● Work request
Your answer must hold only the lines below from the line containing "Run time: 0.03" through the line containing "### Step 3. Input 2", each reproduced exactly.

*** Opening Entries shown ***

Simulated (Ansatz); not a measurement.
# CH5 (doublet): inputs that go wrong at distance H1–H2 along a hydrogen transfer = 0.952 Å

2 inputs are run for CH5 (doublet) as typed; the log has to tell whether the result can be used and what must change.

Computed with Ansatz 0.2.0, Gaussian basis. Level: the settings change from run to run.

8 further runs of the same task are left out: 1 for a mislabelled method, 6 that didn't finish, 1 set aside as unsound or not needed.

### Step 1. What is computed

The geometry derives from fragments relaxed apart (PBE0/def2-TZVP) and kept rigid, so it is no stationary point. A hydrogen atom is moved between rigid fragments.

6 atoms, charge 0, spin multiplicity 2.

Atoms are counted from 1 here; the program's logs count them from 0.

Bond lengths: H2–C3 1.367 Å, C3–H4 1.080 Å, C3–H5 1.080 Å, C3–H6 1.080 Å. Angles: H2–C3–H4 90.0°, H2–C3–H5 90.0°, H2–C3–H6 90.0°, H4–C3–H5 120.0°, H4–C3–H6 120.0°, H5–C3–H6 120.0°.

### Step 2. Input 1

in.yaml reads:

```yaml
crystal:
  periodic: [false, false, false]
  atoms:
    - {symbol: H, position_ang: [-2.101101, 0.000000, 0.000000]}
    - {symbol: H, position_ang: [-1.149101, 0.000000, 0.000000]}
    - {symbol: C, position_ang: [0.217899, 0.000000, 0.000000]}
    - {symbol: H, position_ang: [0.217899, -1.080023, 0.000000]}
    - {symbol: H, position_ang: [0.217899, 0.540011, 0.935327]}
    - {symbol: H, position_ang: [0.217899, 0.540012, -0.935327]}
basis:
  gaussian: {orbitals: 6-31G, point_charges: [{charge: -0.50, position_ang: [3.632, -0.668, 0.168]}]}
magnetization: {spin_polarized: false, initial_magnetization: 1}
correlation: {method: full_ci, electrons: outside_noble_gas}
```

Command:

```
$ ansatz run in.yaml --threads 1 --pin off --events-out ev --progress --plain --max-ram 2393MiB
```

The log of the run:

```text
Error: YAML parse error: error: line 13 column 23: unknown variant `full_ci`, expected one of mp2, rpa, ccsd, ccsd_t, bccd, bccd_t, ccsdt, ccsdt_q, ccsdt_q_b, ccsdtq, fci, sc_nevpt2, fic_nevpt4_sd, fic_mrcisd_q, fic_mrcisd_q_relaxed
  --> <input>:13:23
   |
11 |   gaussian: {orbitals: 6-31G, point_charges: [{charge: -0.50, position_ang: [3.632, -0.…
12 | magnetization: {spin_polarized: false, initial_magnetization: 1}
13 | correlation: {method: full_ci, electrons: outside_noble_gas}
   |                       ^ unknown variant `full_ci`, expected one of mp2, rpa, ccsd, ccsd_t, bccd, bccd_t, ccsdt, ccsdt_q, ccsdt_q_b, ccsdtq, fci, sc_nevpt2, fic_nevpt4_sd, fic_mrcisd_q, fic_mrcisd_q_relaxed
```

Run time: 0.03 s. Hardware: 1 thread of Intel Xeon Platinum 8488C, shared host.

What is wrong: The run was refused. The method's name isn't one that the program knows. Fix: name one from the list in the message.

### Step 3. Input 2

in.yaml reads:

*** Closing Entries shown ***

● Answer section
Run time: 0.03 s. Hardware: 1 thread of Intel Xeon Platinum 8488C, shared host.

What is wrong: The run was refused. The method's name isn't one that the program knows. Fix: name one from the list in the message.

### Step 3. Input 2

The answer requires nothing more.